# Assigned task:
Copy all of the records below verbatim.

# Dataset content:

··········

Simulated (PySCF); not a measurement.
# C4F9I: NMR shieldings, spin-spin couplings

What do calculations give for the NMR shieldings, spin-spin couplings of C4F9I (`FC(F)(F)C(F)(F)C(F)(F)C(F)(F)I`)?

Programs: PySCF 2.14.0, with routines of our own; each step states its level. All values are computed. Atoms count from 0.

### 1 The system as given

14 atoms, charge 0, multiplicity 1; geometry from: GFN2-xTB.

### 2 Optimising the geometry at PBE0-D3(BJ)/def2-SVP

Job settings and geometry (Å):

··········

# Written reply:
Simulated (PySCF); not a measurement.
# C4F9I: NMR shieldings, spin-spin couplings

What do calculations give for the NMR shieldings, spin-spin couplings of C4F9I (`FC(F)(F)C(F)(F)C(F)(F)C(F)(F)I`)?

Programs: PySCF 2.14.0, with routines of our own; each step states its level. All values are computed. Atoms count from 0.

### 1 The system as given

14 atoms, charge 0, multiplicity 1; geometry from: GFN2-xTB.

### 2 Optimising the geometry at PBE0-D3(BJ)/def2-SVP

Job settings and geometry (Å):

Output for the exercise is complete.